==== SUPPLIED INFORMATION

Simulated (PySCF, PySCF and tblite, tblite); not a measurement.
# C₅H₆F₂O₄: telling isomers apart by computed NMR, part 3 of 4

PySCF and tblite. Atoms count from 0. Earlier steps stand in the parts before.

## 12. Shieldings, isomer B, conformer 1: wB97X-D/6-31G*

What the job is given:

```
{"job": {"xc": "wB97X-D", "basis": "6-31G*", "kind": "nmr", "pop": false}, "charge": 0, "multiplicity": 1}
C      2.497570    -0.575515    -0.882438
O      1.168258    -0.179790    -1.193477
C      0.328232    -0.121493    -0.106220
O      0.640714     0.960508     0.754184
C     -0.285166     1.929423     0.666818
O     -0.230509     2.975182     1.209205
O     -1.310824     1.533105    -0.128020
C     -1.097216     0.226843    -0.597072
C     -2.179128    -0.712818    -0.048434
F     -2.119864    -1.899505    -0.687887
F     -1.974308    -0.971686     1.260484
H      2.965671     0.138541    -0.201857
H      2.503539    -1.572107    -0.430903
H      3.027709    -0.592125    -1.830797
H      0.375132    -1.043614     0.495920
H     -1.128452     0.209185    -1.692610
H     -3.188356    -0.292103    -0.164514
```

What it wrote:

========

*ASSIGNMENT*:
Beginning with the very first line of the records above, please retype each line through the one that has "PySCF and tblite.", and add nothing.

*RESPONSE AREA*:
Simulated (PySCF, PySCF and tblite, tblite); not a measurement.
# C₅H₆F₂O₄: telling isomers apart by computed NMR, part 3 of 4

PySCF and tblite. Atoms count from 0. Earlier steps stand in the parts before.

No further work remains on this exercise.